● **WORK ITEM**
Word for word, set down the entries below.

● **DATASET**
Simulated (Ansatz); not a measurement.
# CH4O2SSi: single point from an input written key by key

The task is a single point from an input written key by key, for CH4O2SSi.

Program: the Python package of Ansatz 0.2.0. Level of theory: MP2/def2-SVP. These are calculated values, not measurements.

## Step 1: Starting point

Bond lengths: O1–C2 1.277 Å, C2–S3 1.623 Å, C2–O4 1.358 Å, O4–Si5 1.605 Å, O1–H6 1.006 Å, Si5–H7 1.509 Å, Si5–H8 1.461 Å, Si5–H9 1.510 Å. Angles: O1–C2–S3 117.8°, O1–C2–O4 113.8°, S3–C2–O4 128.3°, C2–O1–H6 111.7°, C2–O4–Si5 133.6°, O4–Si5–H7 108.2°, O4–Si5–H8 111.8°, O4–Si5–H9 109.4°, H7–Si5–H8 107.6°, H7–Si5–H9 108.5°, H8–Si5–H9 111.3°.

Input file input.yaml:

● **RESULT**
Simulated (Ansatz); not a measurement.
# CH4O2SSi: single point from an input written key by key

The task is a single point from an input written key by key, for CH4O2SSi.

Program: the Python package of Ansatz 0.2.0. Level of theory: MP2/def2-SVP. These are calculated values, not measurements.

## Step 1: Starting point

Bond lengths: O1–C2 1.277 Å, C2–S3 1.623 Å, C2–O4 1.358 Å, O4–Si5 1.605 Å, O1–H6 1.006 Å, Si5–H7 1.509 Å, Si5–H8 1.461 Å, Si5–H9 1.510 Å. Angles: O1–C2–S3 117.8°, O1–C2–O4 113.8°, S3–C2–O4 128.3°, C2–O1–H6 111.7°, C2–O4–Si5 133.6°, O4–Si5–H7 108.2°, O4–Si5–H8 111.8°, O4–Si5–H9 109.4°, H7–Si5–H8 107.6°, H7–Si5–H9 108.5°, H8–Si5–H9 111.3°.

Input file input.yaml:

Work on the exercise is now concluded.